WORK INSTRUCTION ▸
Only those lines in the data below from the line containing "# GeS: consecutive steps of a trajectory" through the line containing "32 atoms, starting", both included, should be restated word for word.

=======

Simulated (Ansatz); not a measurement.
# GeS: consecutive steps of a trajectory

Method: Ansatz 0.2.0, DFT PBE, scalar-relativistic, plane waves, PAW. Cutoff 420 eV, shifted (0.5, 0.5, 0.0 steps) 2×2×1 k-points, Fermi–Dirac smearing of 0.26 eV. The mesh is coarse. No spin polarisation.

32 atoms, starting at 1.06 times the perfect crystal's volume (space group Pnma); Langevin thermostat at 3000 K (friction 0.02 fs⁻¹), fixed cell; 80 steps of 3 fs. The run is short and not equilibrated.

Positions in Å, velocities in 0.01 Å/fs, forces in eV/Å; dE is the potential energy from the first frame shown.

=======

YOUR SOLUTION ▸
# GeS: consecutive steps of a trajectory

Method: Ansatz 0.2.0, DFT PBE, scalar-relativistic, plane waves, PAW. Cutoff 420 eV, shifted (0.5, 0.5, 0.0 steps) 2×2×1 k-points, Fermi–Dirac smearing of 0.26 eV. The mesh is coarse. No spin polarisation.

32 atoms, starting at 1.06 times the perfect crystal's volume (space group Pnma); Langevin thermostat at 3000 K (friction 0.02 fs⁻¹), fixed cell; 80 steps of 3 fs. The run is short and not equilibrated.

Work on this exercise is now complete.